### Material shown
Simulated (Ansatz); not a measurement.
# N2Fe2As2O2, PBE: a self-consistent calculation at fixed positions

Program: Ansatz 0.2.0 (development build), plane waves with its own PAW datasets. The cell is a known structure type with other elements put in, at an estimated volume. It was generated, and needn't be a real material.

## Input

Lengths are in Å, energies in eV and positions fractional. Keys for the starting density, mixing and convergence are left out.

### Action item
Copy out the data shown above in full. Match it exactly.

### Solution
Simulated (Ansatz); not a measurement.
# N2Fe2As2O2, PBE: a self-consistent calculation at fixed positions

Program: Ansatz 0.2.0 (development build), plane waves with its own PAW datasets. The cell is a known structure type with other elements put in, at an estimated volume. It was generated, and needn't be a real material.

## Input

Lengths are in Å, energies in eV and positions fractional. Keys for the starting density, mixing and convergence are left out.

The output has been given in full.